→ ACTION ITEM
Only the lines from the top of the data through the line with "Level of theory: PBE" should be repeated, each exactly as written.

= = = = = = =

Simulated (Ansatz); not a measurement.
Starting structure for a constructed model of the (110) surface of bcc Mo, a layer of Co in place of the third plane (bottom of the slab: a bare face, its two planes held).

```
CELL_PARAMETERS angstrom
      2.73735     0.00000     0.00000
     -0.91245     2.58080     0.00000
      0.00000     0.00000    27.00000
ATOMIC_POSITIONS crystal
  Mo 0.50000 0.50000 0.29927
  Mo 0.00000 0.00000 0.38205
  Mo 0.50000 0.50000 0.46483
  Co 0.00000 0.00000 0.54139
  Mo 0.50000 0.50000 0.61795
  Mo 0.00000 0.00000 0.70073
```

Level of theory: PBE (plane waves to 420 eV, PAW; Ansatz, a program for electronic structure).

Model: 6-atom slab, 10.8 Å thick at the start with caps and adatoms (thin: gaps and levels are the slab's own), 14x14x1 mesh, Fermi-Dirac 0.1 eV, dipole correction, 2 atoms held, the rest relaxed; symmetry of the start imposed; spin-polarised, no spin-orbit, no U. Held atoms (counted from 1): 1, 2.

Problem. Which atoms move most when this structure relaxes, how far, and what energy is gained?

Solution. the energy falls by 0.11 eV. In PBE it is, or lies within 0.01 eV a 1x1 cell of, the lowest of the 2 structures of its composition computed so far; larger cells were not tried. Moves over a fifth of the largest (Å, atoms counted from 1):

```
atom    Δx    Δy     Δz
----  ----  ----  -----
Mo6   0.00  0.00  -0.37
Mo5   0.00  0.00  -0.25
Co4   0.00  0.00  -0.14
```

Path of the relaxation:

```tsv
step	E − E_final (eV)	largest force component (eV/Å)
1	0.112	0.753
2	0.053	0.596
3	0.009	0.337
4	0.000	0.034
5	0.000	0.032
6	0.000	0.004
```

= = = = = = =

→ YOUR RESPONSE
Simulated (Ansatz); not a measurement.
Starting structure for a constructed model of the (110) surface of bcc Mo, a layer of Co in place of the third plane (bottom of the slab: a bare face, its two planes held).

```
CELL_PARAMETERS angstrom
      2.73735     0.00000     0.00000
     -0.91245     2.58080     0.00000
      0.00000     0.00000    27.00000
ATOMIC_POSITIONS crystal
  Mo 0.50000 0.50000 0.29927
  Mo 0.00000 0.00000 0.38205
  Mo 0.50000 0.50000 0.46483
  Co 0.00000 0.00000 0.54139
  Mo 0.50000 0.50000 0.61795
  Mo 0.00000 0.00000 0.70073
```

Level of theory: PBE (plane waves to 420 eV, PAW; Ansatz, a program for electronic structure).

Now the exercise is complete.